EXCERPTED DATA:
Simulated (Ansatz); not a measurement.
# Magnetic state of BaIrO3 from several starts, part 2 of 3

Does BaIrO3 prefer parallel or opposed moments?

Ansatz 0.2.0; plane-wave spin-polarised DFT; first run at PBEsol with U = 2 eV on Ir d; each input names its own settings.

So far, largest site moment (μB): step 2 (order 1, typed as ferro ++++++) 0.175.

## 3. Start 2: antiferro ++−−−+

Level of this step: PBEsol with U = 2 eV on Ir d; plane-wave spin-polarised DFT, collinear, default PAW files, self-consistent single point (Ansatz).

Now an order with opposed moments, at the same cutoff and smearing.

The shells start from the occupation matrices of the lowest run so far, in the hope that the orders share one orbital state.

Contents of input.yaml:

WORK TASK: When you reach the line that contains "Level of this", stop; output it and every line before it from the start of the data, exactly as written.

RESULT:
Simulated (Ansatz); not a measurement.
# Magnetic state of BaIrO3 from several starts, part 2 of 3

Does BaIrO3 prefer parallel or opposed moments?

Ansatz 0.2.0; plane-wave spin-polarised DFT; first run at PBEsol with U = 2 eV on Ir d; each input names its own settings.

So far, largest site moment (μB): step 2 (order 1, typed as ferro ++++++) 0.175.

## 3. Start 2: antiferro ++−−−+

Level of this step: PBEsol with U = 2 eV on Ir d; plane-wave spin-polarised DFT, collinear, default PAW files, self-consistent single point (Ansatz).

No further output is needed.